■ Extracted data
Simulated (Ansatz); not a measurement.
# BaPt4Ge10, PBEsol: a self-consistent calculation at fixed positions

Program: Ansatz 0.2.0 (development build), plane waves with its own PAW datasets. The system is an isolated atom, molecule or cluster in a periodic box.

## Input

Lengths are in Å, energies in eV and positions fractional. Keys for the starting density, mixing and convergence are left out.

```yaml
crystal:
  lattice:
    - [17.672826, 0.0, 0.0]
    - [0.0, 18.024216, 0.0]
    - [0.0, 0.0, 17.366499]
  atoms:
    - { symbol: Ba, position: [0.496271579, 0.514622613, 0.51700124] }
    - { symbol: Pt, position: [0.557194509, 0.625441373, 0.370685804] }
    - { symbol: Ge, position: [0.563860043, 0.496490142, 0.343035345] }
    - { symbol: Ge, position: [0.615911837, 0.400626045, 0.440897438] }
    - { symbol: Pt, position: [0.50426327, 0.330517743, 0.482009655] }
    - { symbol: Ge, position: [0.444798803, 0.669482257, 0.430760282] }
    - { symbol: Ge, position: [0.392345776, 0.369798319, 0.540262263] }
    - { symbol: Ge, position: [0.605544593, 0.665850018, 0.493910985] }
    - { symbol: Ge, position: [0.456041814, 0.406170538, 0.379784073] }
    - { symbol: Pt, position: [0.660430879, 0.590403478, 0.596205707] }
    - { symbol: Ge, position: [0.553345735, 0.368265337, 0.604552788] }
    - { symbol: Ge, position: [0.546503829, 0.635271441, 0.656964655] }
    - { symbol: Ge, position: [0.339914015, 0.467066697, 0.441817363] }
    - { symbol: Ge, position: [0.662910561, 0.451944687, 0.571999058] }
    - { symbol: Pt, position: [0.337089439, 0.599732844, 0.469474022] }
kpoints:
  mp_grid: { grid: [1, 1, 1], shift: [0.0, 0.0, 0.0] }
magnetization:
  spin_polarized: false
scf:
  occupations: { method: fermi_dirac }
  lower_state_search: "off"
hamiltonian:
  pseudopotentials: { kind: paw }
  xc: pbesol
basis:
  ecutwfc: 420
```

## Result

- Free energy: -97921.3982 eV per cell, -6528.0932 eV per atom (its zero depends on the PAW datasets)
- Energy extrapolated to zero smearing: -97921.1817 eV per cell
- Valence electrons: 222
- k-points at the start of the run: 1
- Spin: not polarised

■ Activity
Return only the lines between the one holding "- Energy extrapolated" and the one holding "- k-points at the start of the run: 1", inclusive, exactly as they appear above.

■ Answer area
- Energy extrapolated to zero smearing: -97921.1817 eV per cell
- Valence electrons: 222
- k-points at the start of the run: 1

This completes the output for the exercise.